Data provided
□ □ □ □ □
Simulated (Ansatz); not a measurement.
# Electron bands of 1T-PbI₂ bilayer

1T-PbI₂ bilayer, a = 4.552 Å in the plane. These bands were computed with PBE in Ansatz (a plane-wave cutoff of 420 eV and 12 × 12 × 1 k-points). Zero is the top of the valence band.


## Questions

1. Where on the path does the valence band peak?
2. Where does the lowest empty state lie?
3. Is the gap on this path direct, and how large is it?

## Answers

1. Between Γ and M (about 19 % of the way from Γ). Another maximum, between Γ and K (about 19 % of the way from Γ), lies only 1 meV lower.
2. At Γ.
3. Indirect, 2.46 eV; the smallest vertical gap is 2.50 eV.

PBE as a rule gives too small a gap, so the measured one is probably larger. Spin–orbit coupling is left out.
□ □ □ □ □

Brief
Keeping every line exactly as it is, retype the entries shown above.

Expected answer
Simulated (Ansatz); not a measurement.
# Electron bands of 1T-PbI₂ bilayer

1T-PbI₂ bilayer, a = 4.552 Å in the plane. These bands were computed with PBE in Ansatz (a plane-wave cutoff of 420 eV and 12 × 12 × 1 k-points). Zero is the top of the valence band.


## Questions

1. Where on the path does the valence band peak?
2. Where does the lowest empty state lie?
3. Is the gap on this path direct, and how large is it?

## Answers

1. Between Γ and M (about 19 % of the way from Γ). Another maximum, between Γ and K (about 19 % of the way from Γ), lies only 1 meV lower.
2. At Γ.
3. Indirect, 2.46 eV; the smallest vertical gap is 2.50 eV.

PBE as a rule gives too small a gap, so the measured one is probably larger. Spin–orbit coupling is left out.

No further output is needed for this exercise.